EXCERPTED DATA:
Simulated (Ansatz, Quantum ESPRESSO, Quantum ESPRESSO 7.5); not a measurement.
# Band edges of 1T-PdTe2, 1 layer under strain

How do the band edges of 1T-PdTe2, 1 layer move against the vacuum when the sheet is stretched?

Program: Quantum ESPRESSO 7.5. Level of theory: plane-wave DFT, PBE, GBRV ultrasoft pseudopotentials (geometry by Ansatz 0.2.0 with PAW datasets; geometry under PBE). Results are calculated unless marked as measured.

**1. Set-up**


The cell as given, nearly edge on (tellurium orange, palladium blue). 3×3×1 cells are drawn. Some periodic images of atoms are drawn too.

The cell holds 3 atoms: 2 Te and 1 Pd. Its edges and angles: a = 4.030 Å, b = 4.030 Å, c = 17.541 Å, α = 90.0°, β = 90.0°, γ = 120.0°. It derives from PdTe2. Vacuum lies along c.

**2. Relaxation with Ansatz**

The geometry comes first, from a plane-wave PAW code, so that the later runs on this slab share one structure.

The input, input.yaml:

WORK INSTRUCTION:
What you output must be the lines from the opening of the material above up to and including the line with "The geometry comes", reproduced exactly.

EXERCISE ANSWER:
Simulated (Ansatz, Quantum ESPRESSO, Quantum ESPRESSO 7.5); not a measurement.
# Band edges of 1T-PdTe2, 1 layer under strain

How do the band edges of 1T-PdTe2, 1 layer move against the vacuum when the sheet is stretched?

Program: Quantum ESPRESSO 7.5. Level of theory: plane-wave DFT, PBE, GBRV ultrasoft pseudopotentials (geometry by Ansatz 0.2.0 with PAW datasets; geometry under PBE). Results are calculated unless marked as measured.

**1. Set-up**


The cell as given, nearly edge on (tellurium orange, palladium blue). 3×3×1 cells are drawn. Some periodic images of atoms are drawn too.

The cell holds 3 atoms: 2 Te and 1 Pd. Its edges and angles: a = 4.030 Å, b = 4.030 Å, c = 17.541 Å, α = 90.0°, β = 90.0°, γ = 120.0°. It derives from PdTe2. Vacuum lies along c.

**2. Relaxation with Ansatz**

The geometry comes first, from a plane-wave PAW code, so that the later runs on this slab share one structure.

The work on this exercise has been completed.